========================================

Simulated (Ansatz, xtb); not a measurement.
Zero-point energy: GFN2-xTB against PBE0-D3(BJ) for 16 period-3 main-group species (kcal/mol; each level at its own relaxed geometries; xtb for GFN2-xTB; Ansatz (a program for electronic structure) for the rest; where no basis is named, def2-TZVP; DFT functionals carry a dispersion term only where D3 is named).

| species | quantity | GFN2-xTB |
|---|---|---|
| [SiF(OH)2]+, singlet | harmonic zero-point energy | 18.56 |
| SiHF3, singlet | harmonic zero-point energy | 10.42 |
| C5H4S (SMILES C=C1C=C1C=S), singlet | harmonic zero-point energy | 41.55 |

========================================

Task item: Reproduce all of the records exactly.

Worked solution:
Simulated (Ansatz, xtb); not a measurement.
Zero-point energy: GFN2-xTB against PBE0-D3(BJ) for 16 period-3 main-group species (kcal/mol; each level at its own relaxed geometries; xtb for GFN2-xTB; Ansatz (a program for electronic structure) for the rest; where no basis is named, def2-TZVP; DFT functionals carry a dispersion term only where D3 is named).

| species | quantity | GFN2-xTB |
|---|---|---|
| [SiF(OH)2]+, singlet | harmonic zero-point energy | 18.56 |
| SiHF3, singlet | harmonic zero-point energy | 10.42 |
| C5H4S (SMILES C=C1C=C1C=S), singlet | harmonic zero-point energy | 41.55 |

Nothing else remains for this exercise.